Segment Start: Dataset content
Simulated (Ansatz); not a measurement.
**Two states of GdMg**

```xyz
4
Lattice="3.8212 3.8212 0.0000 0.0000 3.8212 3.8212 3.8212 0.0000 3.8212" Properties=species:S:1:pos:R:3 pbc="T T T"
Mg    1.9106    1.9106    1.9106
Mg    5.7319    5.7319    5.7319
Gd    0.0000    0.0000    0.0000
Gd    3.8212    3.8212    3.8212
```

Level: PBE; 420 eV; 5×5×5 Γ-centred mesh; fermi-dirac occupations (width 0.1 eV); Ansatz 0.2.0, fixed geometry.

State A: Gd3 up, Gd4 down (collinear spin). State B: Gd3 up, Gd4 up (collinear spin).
Segment End: Dataset content

Each entry above needs to be output exactly as written.

Simulated (Ansatz); not a measurement.
**Two states of GdMg**

```xyz
4
Lattice="3.8212 3.8212 0.0000 0.0000 3.8212 3.8212 3.8212 0.0000 3.8212" Properties=species:S:1:pos:R:3 pbc="T T T"
Mg    1.9106    1.9106    1.9106
Mg    5.7319    5.7319    5.7319
Gd    0.0000    0.0000    0.0000
Gd    3.8212    3.8212    3.8212
```

Level: PBE; 420 eV; 5×5×5 Γ-centred mesh; fermi-dirac occupations (width 0.1 eV); Ansatz 0.2.0, fixed geometry.

State A: Gd3 up, Gd4 down (collinear spin). State B: Gd3 up, Gd4 up (collinear spin).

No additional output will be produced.